» **Work item**
All the entries that follow are to be returned exactly.

» **Given entries**
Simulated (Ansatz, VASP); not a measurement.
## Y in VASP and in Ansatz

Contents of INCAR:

» **Response area**
Simulated (Ansatz, VASP); not a measurement.
## Y in VASP and in Ansatz

Contents of INCAR:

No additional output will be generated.